• ACTION ITEM: Could you write out the opening lines of the data, word for word, stopping after the line that contains "The PBEsol relaxation"?

————
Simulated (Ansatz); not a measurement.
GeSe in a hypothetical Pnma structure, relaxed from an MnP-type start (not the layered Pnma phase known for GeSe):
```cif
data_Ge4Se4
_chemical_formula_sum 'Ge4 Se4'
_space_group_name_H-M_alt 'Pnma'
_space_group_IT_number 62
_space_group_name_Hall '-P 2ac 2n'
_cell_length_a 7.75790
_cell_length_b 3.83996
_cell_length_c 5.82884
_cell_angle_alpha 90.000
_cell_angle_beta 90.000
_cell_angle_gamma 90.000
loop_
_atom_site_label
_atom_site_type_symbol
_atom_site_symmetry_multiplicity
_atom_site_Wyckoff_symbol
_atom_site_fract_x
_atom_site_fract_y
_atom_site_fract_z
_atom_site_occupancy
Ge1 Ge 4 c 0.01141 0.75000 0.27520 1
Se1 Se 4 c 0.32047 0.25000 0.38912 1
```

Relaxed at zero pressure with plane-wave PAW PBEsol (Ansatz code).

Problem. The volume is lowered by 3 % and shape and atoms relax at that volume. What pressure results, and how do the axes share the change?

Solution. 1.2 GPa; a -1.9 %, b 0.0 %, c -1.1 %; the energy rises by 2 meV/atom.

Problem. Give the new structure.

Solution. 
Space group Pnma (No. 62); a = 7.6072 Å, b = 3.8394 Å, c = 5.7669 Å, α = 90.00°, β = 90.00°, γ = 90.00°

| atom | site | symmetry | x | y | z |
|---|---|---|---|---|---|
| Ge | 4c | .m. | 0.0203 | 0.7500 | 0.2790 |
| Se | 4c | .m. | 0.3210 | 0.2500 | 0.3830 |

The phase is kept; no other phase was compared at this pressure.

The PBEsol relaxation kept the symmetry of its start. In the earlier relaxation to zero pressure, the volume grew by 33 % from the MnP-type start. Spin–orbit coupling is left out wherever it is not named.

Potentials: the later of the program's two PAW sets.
————

• WRITTEN REPLY:
Simulated (Ansatz); not a measurement.
GeSe in a hypothetical Pnma structure, relaxed from an MnP-type start (not the layered Pnma phase known for GeSe):
```cif
data_Ge4Se4
_chemical_formula_sum 'Ge4 Se4'
_space_group_name_H-M_alt 'Pnma'
_space_group_IT_number 62
_space_group_name_Hall '-P 2ac 2n'
_cell_length_a 7.75790
_cell_length_b 3.83996
_cell_length_c 5.82884
_cell_angle_alpha 90.000
_cell_angle_beta 90.000
_cell_angle_gamma 90.000
loop_
_atom_site_label
_atom_site_type_symbol
_atom_site_symmetry_multiplicity
_atom_site_Wyckoff_symbol
_atom_site_fract_x
_atom_site_fract_y
_atom_site_fract_z
_atom_site_occupancy
Ge1 Ge 4 c 0.01141 0.75000 0.27520 1
Se1 Se 4 c 0.32047 0.25000 0.38912 1
```

Relaxed at zero pressure with plane-wave PAW PBEsol (Ansatz code).

Problem. The volume is lowered by 3 % and shape and atoms relax at that volume. What pressure results, and how do the axes share the change?

Solution. 1.2 GPa; a -1.9 %, b 0.0 %, c -1.1 %; the energy rises by 2 meV/atom.

Problem. Give the new structure.

Solution. 
Space group Pnma (No. 62); a = 7.6072 Å, b = 3.8394 Å, c = 5.7669 Å, α = 90.00°, β = 90.00°, γ = 90.00°

| atom | site | symmetry | x | y | z |
|---|---|---|---|---|---|
| Ge | 4c | .m. | 0.0203 | 0.7500 | 0.2790 |
| Se | 4c | .m. | 0.3210 | 0.2500 | 0.3830 |

The phase is kept; no other phase was compared at this pressure.

The PBEsol relaxation kept the symmetry of its start. In the earlier relaxation to zero pressure, the volume grew by 33 % from the MnP-type start. Spin–orbit coupling is left out wherever it is not named.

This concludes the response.